Data provided:
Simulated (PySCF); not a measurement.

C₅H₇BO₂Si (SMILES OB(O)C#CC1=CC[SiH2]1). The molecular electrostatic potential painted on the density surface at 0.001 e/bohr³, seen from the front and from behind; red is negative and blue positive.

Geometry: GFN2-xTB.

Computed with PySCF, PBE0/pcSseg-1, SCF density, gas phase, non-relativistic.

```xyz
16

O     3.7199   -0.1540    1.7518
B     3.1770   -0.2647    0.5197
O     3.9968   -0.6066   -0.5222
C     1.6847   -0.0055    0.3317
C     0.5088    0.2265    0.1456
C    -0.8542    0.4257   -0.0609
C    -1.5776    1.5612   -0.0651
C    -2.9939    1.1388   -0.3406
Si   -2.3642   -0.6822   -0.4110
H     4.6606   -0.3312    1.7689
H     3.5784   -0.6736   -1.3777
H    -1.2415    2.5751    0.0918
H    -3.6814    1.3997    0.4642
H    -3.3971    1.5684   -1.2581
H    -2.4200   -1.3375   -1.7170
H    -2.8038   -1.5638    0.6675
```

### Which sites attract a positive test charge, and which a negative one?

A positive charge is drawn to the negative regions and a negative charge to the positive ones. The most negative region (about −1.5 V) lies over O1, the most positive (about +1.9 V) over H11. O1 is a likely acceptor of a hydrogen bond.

Assigned task: Lines from the start of the material above through the line containing "### Which sites" are to be duplicated exactly, and only those.

Exercise response:
Simulated (PySCF); not a measurement.

C₅H₇BO₂Si (SMILES OB(O)C#CC1=CC[SiH2]1). The molecular electrostatic potential painted on the density surface at 0.001 e/bohr³, seen from the front and from behind; red is negative and blue positive.

Geometry: GFN2-xTB.

Computed with PySCF, PBE0/pcSseg-1, SCF density, gas phase, non-relativistic.

```xyz
16

O     3.7199   -0.1540    1.7518
B     3.1770   -0.2647    0.5197
O     3.9968   -0.6066   -0.5222
C     1.6847   -0.0055    0.3317
C     0.5088    0.2265    0.1456
C    -0.8542    0.4257   -0.0609
C    -1.5776    1.5612   -0.0651
C    -2.9939    1.1388   -0.3406
Si   -2.3642   -0.6822   -0.4110
H     4.6606   -0.3312    1.7689
H     3.5784   -0.6736   -1.3777
H    -1.2415    2.5751    0.0918
H    -3.6814    1.3997    0.4642
H    -3.3971    1.5684   -1.2581
H    -2.4200   -1.3375   -1.7170
H    -2.8038   -1.5638    0.6675
```

### Which sites attract a positive test charge, and which a negative one?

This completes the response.